---------- SUPPLIED MATERIAL

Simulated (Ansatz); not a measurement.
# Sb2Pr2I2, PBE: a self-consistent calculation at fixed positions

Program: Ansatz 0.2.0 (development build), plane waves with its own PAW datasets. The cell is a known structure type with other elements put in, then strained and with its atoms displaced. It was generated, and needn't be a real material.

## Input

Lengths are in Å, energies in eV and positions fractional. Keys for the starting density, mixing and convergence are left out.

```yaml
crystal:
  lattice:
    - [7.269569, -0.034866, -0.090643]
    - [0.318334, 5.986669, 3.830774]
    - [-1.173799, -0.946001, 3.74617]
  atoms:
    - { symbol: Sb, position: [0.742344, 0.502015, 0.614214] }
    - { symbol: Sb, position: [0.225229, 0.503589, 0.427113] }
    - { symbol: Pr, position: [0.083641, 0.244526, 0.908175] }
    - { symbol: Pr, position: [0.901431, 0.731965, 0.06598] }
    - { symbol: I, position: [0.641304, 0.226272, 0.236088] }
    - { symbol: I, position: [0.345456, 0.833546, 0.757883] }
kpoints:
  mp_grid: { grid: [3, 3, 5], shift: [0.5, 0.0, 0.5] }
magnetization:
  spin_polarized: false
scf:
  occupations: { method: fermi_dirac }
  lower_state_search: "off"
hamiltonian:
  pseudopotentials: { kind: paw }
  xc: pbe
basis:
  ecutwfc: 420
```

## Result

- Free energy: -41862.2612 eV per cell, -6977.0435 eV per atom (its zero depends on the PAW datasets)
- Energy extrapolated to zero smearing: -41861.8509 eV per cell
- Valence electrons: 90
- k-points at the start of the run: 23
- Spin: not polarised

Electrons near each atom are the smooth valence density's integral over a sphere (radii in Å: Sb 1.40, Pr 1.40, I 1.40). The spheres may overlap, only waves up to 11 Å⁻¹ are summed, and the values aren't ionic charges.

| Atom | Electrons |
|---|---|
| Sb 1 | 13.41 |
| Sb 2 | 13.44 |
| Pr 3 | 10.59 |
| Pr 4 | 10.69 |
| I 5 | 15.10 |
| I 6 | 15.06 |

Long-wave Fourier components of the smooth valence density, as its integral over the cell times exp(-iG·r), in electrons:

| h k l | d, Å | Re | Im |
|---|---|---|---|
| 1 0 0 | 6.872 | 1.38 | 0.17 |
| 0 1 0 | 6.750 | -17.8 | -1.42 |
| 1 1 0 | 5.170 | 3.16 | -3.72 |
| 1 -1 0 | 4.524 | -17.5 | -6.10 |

--------------------

> _ASSIGNMENT_
Transcribe, with no changes, the listing above from its first line through the line with "-17.8 | -1.42 |", including that line, and stop once it is done.

> _WRITTEN ANSWER_
Simulated (Ansatz); not a measurement.
# Sb2Pr2I2, PBE: a self-consistent calculation at fixed positions

Program: Ansatz 0.2.0 (development build), plane waves with its own PAW datasets. The cell is a known structure type with other elements put in, then strained and with its atoms displaced. It was generated, and needn't be a real material.

## Input

Lengths are in Å, energies in eV and positions fractional. Keys for the starting density, mixing and convergence are left out.

```yaml
crystal:
  lattice:
    - [7.269569, -0.034866, -0.090643]
    - [0.318334, 5.986669, 3.830774]
    - [-1.173799, -0.946001, 3.74617]
  atoms:
    - { symbol: Sb, position: [0.742344, 0.502015, 0.614214] }
    - { symbol: Sb, position: [0.225229, 0.503589, 0.427113] }
    - { symbol: Pr, position: [0.083641, 0.244526, 0.908175] }
    - { symbol: Pr, position: [0.901431, 0.731965, 0.06598] }
    - { symbol: I, position: [0.641304, 0.226272, 0.236088] }
    - { symbol: I, position: [0.345456, 0.833546, 0.757883] }
kpoints:
  mp_grid: { grid: [3, 3, 5], shift: [0.5, 0.0, 0.5] }
magnetization:
  spin_polarized: false
scf:
  occupations: { method: fermi_dirac }
  lower_state_search: "off"
hamiltonian:
  pseudopotentials: { kind: paw }
  xc: pbe
basis:
  ecutwfc: 420
```

## Result

- Free energy: -41862.2612 eV per cell, -6977.0435 eV per atom (its zero depends on the PAW datasets)
- Energy extrapolated to zero smearing: -41861.8509 eV per cell
- Valence electrons: 90
- k-points at the start of the run: 23
- Spin: not polarised

Electrons near each atom are the smooth valence density's integral over a sphere (radii in Å: Sb 1.40, Pr 1.40, I 1.40). The spheres may overlap, only waves up to 11 Å⁻¹ are summed, and the values aren't ionic charges.

| Atom | Electrons |
|---|---|
| Sb 1 | 13.41 |
| Sb 2 | 13.44 |
| Pr 3 | 10.59 |
| Pr 4 | 10.69 |
| I 5 | 15.10 |
| I 6 | 15.06 |

Long-wave Fourier components of the smooth valence density, as its integral over the cell times exp(-iG·r), in electrons:

| h k l | d, Å | Re | Im |
|---|---|---|---|
| 1 0 0 | 6.872 | 1.38 | 0.17 |
| 0 1 0 | 6.750 | -17.8 | -1.42 |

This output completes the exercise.